Assignment: Under this task are some entries; return every one of them exactly.

Data supplied:
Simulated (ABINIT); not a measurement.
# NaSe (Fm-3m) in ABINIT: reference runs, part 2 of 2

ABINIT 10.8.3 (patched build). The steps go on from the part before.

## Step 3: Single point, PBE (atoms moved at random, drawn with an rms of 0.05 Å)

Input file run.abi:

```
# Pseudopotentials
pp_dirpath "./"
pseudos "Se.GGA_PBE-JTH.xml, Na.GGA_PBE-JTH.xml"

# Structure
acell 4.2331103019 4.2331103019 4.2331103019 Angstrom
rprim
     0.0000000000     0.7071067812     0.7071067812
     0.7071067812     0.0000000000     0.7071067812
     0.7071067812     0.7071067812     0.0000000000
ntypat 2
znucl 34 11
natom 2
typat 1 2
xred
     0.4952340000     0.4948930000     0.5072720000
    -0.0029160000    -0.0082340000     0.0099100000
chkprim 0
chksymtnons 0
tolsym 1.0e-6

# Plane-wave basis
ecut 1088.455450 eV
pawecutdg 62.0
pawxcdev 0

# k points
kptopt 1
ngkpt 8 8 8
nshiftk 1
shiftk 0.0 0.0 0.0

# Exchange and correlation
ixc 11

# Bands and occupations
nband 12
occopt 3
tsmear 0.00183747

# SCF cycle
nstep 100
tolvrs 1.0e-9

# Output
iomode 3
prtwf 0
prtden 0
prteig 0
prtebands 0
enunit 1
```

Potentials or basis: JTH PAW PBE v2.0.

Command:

Written reply:
Simulated (ABINIT); not a measurement.
# NaSe (Fm-3m) in ABINIT: reference runs, part 2 of 2

ABINIT 10.8.3 (patched build). The steps go on from the part before.

## Step 3: Single point, PBE (atoms moved at random, drawn with an rms of 0.05 Å)

Input file run.abi:

```
# Pseudopotentials
pp_dirpath "./"
pseudos "Se.GGA_PBE-JTH.xml, Na.GGA_PBE-JTH.xml"

# Structure
acell 4.2331103019 4.2331103019 4.2331103019 Angstrom
rprim
     0.0000000000     0.7071067812     0.7071067812
     0.7071067812     0.0000000000     0.7071067812
     0.7071067812     0.7071067812     0.0000000000
ntypat 2
znucl 34 11
natom 2
typat 1 2
xred
     0.4952340000     0.4948930000     0.5072720000
    -0.0029160000    -0.0082340000     0.0099100000
chkprim 0
chksymtnons 0
tolsym 1.0e-6

# Plane-wave basis
ecut 1088.455450 eV
pawecutdg 62.0
pawxcdev 0

# k points
kptopt 1
ngkpt 8 8 8
nshiftk 1
shiftk 0.0 0.0 0.0

# Exchange and correlation
ixc 11

# Bands and occupations
nband 12
occopt 3
tsmear 0.00183747

# SCF cycle
nstep 100
tolvrs 1.0e-9

# Output
iomode 3
prtwf 0
prtden 0
prteig 0
prtebands 0
enunit 1
```

Potentials or basis: JTH PAW PBE v2.0.

Command:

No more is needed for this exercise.